Action item: Print the whole listing again, exactly as it stands.

Given information:
▽

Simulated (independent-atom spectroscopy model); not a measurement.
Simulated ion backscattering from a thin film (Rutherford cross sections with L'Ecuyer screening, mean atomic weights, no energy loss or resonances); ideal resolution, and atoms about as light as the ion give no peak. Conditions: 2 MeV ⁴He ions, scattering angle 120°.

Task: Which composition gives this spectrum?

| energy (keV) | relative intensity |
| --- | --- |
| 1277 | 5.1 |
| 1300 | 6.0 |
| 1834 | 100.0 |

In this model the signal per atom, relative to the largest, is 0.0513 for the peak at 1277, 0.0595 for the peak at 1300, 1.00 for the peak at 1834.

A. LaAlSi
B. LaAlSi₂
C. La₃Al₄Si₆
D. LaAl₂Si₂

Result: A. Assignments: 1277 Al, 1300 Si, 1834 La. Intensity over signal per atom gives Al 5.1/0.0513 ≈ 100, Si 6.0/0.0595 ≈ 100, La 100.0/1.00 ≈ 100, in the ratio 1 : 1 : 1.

△

Exercise answer:
Simulated (independent-atom spectroscopy model); not a measurement.
Simulated ion backscattering from a thin film (Rutherford cross sections with L'Ecuyer screening, mean atomic weights, no energy loss or resonances); ideal resolution, and atoms about as light as the ion give no peak. Conditions: 2 MeV ⁴He ions, scattering angle 120°.

Task: Which composition gives this spectrum?

| energy (keV) | relative intensity |
| --- | --- |
| 1277 | 5.1 |
| 1300 | 6.0 |
| 1834 | 100.0 |

In this model the signal per atom, relative to the largest, is 0.0513 for the peak at 1277, 0.0595 for the peak at 1300, 1.00 for the peak at 1834.

A. LaAlSi
B. LaAlSi₂
C. La₃Al₄Si₆
D. LaAl₂Si₂

Result: A. Assignments: 1277 Al, 1300 Si, 1834 La. Intensity over signal per atom gives Al 5.1/0.0513 ≈ 100, Si 6.0/0.0595 ≈ 100, La 100.0/1.00 ≈ 100, in the ratio 1 : 1 : 1.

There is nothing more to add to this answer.